## Requirement:
Each record in the listing below is to be duplicated exactly.

## Available data:
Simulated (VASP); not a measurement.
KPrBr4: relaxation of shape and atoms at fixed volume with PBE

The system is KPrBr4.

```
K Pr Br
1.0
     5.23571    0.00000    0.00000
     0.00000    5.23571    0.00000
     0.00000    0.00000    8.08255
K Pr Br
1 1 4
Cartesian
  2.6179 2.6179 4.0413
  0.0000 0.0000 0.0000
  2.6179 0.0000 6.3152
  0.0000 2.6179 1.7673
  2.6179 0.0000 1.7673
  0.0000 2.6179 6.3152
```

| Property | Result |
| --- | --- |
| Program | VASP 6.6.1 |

## Exercise answer:
Simulated (VASP); not a measurement.
KPrBr4: relaxation of shape and atoms at fixed volume with PBE

The system is KPrBr4.

```
K Pr Br
1.0
     5.23571    0.00000    0.00000
     0.00000    5.23571    0.00000
     0.00000    0.00000    8.08255
K Pr Br
1 1 4
Cartesian
  2.6179 2.6179 4.0413
  0.0000 0.0000 0.0000
  2.6179 0.0000 6.3152
  0.0000 2.6179 1.7673
  2.6179 0.0000 1.7673
  0.0000 2.6179 6.3152
```

| Property | Result |
| --- | --- |
| Program | VASP 6.6.1 |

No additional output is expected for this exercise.